#### BRIEF
Each line of the entries, from the first to the line containing "Method: RKS revPBE-D4/6-31G*", is to be transcribed exactly as it stands; include no other lines.

#### DATASET EXTRACT
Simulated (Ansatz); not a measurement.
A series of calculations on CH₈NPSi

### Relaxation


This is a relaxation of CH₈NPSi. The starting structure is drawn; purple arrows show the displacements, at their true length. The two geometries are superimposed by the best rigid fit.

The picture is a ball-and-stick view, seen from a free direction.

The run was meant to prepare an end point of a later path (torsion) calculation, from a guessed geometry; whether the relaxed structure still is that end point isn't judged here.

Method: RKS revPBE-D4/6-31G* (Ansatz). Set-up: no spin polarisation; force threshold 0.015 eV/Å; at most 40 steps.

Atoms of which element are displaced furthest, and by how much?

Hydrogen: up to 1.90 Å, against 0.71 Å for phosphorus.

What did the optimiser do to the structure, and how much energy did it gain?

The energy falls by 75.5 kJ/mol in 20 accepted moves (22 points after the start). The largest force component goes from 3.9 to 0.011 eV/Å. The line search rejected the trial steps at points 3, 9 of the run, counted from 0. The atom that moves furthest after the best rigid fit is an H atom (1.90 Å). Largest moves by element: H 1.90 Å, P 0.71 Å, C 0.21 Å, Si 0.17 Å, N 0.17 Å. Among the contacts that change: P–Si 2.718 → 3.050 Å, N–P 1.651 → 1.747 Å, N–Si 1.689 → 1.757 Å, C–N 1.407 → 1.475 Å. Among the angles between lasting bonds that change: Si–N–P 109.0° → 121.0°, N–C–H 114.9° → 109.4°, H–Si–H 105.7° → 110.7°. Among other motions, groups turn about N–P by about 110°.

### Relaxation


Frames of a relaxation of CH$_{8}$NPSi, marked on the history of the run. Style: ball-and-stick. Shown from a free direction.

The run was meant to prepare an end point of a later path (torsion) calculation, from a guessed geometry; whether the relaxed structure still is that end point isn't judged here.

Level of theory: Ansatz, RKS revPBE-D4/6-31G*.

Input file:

#### EXPECTED ANSWER
Simulated (Ansatz); not a measurement.
A series of calculations on CH₈NPSi

### Relaxation


This is a relaxation of CH₈NPSi. The starting structure is drawn; purple arrows show the displacements, at their true length. The two geometries are superimposed by the best rigid fit.

The picture is a ball-and-stick view, seen from a free direction.

The run was meant to prepare an end point of a later path (torsion) calculation, from a guessed geometry; whether the relaxed structure still is that end point isn't judged here.

Method: RKS revPBE-D4/6-31G* (Ansatz). Set-up: no spin polarisation; force threshold 0.015 eV/Å; at most 40 steps.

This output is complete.